====
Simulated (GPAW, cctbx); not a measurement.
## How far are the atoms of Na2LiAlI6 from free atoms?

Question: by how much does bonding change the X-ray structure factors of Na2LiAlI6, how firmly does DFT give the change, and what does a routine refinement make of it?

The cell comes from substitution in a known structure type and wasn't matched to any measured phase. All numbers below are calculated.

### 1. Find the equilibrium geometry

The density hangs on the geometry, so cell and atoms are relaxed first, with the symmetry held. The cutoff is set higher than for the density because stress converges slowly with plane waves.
====

Go through the records above and write each one out again exactly.

**Result:**
Simulated (GPAW, cctbx); not a measurement.
## How far are the atoms of Na2LiAlI6 from free atoms?

Question: by how much does bonding change the X-ray structure factors of Na2LiAlI6, how firmly does DFT give the change, and what does a routine refinement make of it?

The cell comes from substitution in a known structure type and wasn't matched to any measured phase. All numbers below are calculated.

### 1. Find the equilibrium geometry

The density hangs on the geometry, so cell and atoms are relaxed first, with the symmetry held. The cutoff is set higher than for the density because stress converges slowly with plane waves.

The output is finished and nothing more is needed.